Exercise ::
Copy the lines of the entries exactly, from the opening one to the one holding "Gaps computed with", and leave out everything after.

[[ Exercise data open ]]

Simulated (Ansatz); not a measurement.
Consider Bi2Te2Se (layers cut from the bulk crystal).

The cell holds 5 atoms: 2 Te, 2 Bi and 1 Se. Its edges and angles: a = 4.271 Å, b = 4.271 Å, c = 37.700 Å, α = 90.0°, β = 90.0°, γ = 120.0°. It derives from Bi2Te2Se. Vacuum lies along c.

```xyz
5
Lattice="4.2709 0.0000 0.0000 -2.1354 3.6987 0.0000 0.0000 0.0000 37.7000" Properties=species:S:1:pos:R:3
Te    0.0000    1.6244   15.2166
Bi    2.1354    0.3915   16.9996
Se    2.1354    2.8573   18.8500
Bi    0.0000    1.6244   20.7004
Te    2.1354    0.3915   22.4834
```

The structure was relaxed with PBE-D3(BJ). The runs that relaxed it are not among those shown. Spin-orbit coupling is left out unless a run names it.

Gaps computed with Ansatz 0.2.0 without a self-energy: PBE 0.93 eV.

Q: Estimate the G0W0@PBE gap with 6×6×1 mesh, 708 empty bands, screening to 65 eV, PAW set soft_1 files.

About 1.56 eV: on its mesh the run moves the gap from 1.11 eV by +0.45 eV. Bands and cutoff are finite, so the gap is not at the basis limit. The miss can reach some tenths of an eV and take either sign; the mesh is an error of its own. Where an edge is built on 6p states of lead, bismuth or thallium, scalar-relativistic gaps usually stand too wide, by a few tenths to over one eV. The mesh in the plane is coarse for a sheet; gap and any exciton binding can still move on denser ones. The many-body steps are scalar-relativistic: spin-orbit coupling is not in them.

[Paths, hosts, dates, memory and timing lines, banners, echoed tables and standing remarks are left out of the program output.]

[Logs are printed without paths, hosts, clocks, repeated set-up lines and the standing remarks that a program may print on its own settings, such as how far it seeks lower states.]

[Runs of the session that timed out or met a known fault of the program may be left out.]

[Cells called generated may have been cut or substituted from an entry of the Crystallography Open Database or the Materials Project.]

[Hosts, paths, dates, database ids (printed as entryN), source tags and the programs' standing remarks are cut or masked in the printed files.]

[[ Exercise data closed ]]

Exercise response ::
Simulated (Ansatz); not a measurement.
Consider Bi2Te2Se (layers cut from the bulk crystal).

The cell holds 5 atoms: 2 Te, 2 Bi and 1 Se. Its edges and angles: a = 4.271 Å, b = 4.271 Å, c = 37.700 Å, α = 90.0°, β = 90.0°, γ = 120.0°. It derives from Bi2Te2Se. Vacuum lies along c.

```xyz
5
Lattice="4.2709 0.0000 0.0000 -2.1354 3.6987 0.0000 0.0000 0.0000 37.7000" Properties=species:S:1:pos:R:3
Te    0.0000    1.6244   15.2166
Bi    2.1354    0.3915   16.9996
Se    2.1354    2.8573   18.8500
Bi    0.0000    1.6244   20.7004
Te    2.1354    0.3915   22.4834
```

The structure was relaxed with PBE-D3(BJ). The runs that relaxed it are not among those shown. Spin-orbit coupling is left out unless a run names it.

Gaps computed with Ansatz 0.2.0 without a self-energy: PBE 0.93 eV.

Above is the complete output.